INPUT DATA.
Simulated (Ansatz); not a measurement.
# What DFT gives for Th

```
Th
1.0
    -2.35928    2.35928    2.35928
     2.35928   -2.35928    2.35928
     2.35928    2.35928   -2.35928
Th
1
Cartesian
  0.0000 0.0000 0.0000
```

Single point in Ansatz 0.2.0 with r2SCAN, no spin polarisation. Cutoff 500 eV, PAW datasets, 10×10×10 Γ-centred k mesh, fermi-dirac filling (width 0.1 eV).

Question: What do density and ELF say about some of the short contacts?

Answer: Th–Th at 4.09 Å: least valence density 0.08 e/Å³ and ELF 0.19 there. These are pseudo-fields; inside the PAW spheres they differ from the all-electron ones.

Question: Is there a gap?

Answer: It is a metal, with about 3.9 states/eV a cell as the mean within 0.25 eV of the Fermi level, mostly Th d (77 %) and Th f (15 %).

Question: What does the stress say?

REQUIRED ACTION. Line by line, output the listing above without alteration.

PROBLEM SOLUTION.
Simulated (Ansatz); not a measurement.
# What DFT gives for Th

```
Th
1.0
    -2.35928    2.35928    2.35928
     2.35928   -2.35928    2.35928
     2.35928    2.35928   -2.35928
Th
1
Cartesian
  0.0000 0.0000 0.0000
```

Single point in Ansatz 0.2.0 with r2SCAN, no spin polarisation. Cutoff 500 eV, PAW datasets, 10×10×10 Γ-centred k mesh, fermi-dirac filling (width 0.1 eV).

Question: What do density and ELF say about some of the short contacts?

Answer: Th–Th at 4.09 Å: least valence density 0.08 e/Å³ and ELF 0.19 there. These are pseudo-fields; inside the PAW spheres they differ from the all-electron ones.

Question: Is there a gap?

Answer: It is a metal, with about 3.9 states/eV a cell as the mean within 0.25 eV of the Fermi level, mostly Th d (77 %) and Th f (15 %).

Question: What does the stress say?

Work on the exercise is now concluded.